ASSIGNMENT:
If a line comes after the one containing "2θ = 87.6°.", leave it out; copy every line before it, and that line too, exactly as written, starting from the first line of the entries.

==========

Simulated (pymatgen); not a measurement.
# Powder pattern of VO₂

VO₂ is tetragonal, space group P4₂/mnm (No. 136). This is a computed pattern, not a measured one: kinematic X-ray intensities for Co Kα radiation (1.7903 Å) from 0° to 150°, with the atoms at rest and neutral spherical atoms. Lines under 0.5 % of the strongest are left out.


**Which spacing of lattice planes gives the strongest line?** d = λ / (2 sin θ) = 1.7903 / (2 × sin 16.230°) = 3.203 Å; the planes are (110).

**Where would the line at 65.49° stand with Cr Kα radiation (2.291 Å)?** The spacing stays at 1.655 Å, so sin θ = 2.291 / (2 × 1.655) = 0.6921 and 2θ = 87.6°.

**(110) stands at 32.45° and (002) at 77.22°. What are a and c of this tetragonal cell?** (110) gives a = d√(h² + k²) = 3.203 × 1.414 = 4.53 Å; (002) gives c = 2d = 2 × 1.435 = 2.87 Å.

==========

EXPECTED ANSWER:
Simulated (pymatgen); not a measurement.
# Powder pattern of VO₂

VO₂ is tetragonal, space group P4₂/mnm (No. 136). This is a computed pattern, not a measured one: kinematic X-ray intensities for Co Kα radiation (1.7903 Å) from 0° to 150°, with the atoms at rest and neutral spherical atoms. Lines under 0.5 % of the strongest are left out.


**Which spacing of lattice planes gives the strongest line?** d = λ / (2 sin θ) = 1.7903 / (2 × sin 16.230°) = 3.203 Å; the planes are (110).

**Where would the line at 65.49° stand with Cr Kα radiation (2.291 Å)?** The spacing stays at 1.655 Å, so sin θ = 2.291 / (2 × 1.655) = 0.6921 and 2θ = 87.6°.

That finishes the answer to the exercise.